BRIEF – Verbatim, and with nothing else, reproduce the data below from its first line through the line containing "Ansatz 0.2.0; DFT".

■ ■ ■

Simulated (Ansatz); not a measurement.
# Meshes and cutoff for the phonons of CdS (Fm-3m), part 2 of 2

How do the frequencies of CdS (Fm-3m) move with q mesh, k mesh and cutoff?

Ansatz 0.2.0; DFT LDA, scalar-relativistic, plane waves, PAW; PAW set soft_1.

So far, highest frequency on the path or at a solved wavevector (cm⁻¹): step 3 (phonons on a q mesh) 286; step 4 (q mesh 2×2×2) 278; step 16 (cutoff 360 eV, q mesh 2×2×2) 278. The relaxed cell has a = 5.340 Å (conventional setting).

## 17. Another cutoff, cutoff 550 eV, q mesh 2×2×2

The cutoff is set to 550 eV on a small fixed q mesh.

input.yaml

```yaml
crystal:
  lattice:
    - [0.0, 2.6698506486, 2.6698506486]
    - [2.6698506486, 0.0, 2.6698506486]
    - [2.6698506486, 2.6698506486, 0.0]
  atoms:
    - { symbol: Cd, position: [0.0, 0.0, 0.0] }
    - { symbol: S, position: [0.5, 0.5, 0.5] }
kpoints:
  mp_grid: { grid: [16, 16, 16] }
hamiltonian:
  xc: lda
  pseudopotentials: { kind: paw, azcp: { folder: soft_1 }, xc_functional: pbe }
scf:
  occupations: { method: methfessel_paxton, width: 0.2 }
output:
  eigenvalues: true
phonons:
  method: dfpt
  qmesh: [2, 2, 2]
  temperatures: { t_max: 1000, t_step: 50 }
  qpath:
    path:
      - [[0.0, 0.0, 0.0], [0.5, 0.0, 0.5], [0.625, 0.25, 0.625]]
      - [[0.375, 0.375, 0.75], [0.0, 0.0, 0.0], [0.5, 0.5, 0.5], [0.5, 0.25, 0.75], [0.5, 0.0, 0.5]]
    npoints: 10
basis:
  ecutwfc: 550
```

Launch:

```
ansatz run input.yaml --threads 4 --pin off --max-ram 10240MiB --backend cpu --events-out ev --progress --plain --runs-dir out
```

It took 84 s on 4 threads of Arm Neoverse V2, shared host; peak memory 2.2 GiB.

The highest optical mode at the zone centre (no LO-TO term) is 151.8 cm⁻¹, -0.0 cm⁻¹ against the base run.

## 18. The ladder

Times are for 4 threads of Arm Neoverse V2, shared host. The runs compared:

■ ■ ■

RESPONSE –
Simulated (Ansatz); not a measurement.
# Meshes and cutoff for the phonons of CdS (Fm-3m), part 2 of 2

How do the frequencies of CdS (Fm-3m) move with q mesh, k mesh and cutoff?

Ansatz 0.2.0; DFT LDA, scalar-relativistic, plane waves, PAW; PAW set soft_1.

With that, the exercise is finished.